**WORK TASK**:
When you print the records, keep every line identical to the original.

**DATA EXTRACT**:
>>>>>

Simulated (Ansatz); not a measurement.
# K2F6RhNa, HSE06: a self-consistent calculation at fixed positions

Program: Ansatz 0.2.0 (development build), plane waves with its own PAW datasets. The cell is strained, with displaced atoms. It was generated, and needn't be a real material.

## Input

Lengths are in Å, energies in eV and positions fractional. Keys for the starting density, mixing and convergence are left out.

<<<<<

**EXPECTED ANSWER**:
Simulated (Ansatz); not a measurement.
# K2F6RhNa, HSE06: a self-consistent calculation at fixed positions

Program: Ansatz 0.2.0 (development build), plane waves with its own PAW datasets. The cell is strained, with displaced atoms. It was generated, and needn't be a real material.

## Input

Lengths are in Å, energies in eV and positions fractional. Keys for the starting density, mixing and convergence are left out.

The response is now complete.